**GIVEN DATA:**
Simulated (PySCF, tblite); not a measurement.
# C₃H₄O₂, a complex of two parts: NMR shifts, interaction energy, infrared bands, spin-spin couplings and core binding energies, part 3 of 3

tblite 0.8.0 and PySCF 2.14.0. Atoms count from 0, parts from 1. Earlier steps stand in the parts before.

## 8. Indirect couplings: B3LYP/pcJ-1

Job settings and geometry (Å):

**TASK ITEM:**
Reproduce the whole listing above, word for word.

**TASK OUTPUT:**
Simulated (PySCF, tblite); not a measurement.
# C₃H₄O₂, a complex of two parts: NMR shifts, interaction energy, infrared bands, spin-spin couplings and core binding energies, part 3 of 3

tblite 0.8.0 and PySCF 2.14.0. Atoms count from 0, parts from 1. Earlier steps stand in the parts before.

## 8. Indirect couplings: B3LYP/pcJ-1

Job settings and geometry (Å):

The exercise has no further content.